┏━━

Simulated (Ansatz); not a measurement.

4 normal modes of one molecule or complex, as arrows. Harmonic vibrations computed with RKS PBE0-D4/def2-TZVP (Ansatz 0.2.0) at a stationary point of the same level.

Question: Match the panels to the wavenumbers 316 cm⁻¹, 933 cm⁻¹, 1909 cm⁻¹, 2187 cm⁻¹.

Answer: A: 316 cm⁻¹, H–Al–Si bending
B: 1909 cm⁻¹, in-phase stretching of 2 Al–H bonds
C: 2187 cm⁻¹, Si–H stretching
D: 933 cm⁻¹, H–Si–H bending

┗━━

▶ Action item
In the listing above, find the line with "4 normal modes" and the line with "C: 2187 cm⁻¹, Si–H stretching", then print exactly those lines and every line between them.

▶ Expected answer
4 normal modes of one molecule or complex, as arrows. Harmonic vibrations computed with RKS PBE0-D4/def2-TZVP (Ansatz 0.2.0) at a stationary point of the same level.

Question: Match the panels to the wavenumbers 316 cm⁻¹, 933 cm⁻¹, 1909 cm⁻¹, 2187 cm⁻¹.

Answer: A: 316 cm⁻¹, H–Al–Si bending
B: 1909 cm⁻¹, in-phase stretching of 2 Al–H bonds
C: 2187 cm⁻¹, Si–H stretching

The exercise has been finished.